* _STORED DATA_:
::::::

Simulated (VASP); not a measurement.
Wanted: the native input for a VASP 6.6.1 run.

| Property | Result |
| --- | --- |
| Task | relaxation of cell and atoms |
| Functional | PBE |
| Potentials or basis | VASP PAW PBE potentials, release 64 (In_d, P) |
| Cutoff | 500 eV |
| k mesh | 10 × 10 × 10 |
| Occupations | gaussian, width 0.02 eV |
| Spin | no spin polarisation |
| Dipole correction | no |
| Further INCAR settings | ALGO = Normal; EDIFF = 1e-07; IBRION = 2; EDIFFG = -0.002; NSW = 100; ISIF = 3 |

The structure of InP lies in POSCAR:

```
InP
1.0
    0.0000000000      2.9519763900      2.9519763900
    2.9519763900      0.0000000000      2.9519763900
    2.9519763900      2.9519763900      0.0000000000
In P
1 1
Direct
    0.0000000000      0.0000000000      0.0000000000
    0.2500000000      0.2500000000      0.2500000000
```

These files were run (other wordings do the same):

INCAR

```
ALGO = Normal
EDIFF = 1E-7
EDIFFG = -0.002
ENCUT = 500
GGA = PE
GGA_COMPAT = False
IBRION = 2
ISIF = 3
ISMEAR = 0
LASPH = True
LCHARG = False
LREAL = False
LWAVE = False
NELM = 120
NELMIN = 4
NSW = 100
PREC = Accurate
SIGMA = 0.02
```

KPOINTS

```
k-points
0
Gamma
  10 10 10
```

::::::

* _ASSIGNED TASK_: Every line from the line containing "64 (In_d, P) |" through the line containing "correction | no |" in the records above must be retyped exactly. Leave out the rest.

* _WRITTEN ANSWER_:
| Potentials or basis | VASP PAW PBE potentials, release 64 (In_d, P) |
| Cutoff | 500 eV |
| k mesh | 10 × 10 × 10 |
| Occupations | gaussian, width 0.02 eV |
| Spin | no spin polarisation |
| Dipole correction | no |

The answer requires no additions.